#### DATA LISTING:
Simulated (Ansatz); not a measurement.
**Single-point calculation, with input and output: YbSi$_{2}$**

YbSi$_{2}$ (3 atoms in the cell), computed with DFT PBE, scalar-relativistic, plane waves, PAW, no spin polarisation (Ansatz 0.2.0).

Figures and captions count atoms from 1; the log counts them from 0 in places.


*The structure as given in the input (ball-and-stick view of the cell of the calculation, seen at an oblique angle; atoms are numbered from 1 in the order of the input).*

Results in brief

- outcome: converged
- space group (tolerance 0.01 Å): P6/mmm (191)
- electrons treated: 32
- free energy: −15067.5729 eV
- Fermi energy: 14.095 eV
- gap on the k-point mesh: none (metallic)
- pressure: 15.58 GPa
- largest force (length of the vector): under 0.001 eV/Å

#### WORK INSTRUCTION:
I need each line above reproduced exactly.

#### ANSWER SPACE:
Simulated (Ansatz); not a measurement.
**Single-point calculation, with input and output: YbSi$_{2}$**

YbSi$_{2}$ (3 atoms in the cell), computed with DFT PBE, scalar-relativistic, plane waves, PAW, no spin polarisation (Ansatz 0.2.0).

Figures and captions count atoms from 1; the log counts them from 0 in places.


*The structure as given in the input (ball-and-stick view of the cell of the calculation, seen at an oblique angle; atoms are numbered from 1 in the order of the input).*

Results in brief

- outcome: converged
- space group (tolerance 0.01 Å): P6/mmm (191)
- electrons treated: 32
- free energy: −15067.5729 eV
- Fermi energy: 14.095 eV
- gap on the k-point mesh: none (metallic)
- pressure: 15.58 GPa
- largest force (length of the vector): under 0.001 eV/Å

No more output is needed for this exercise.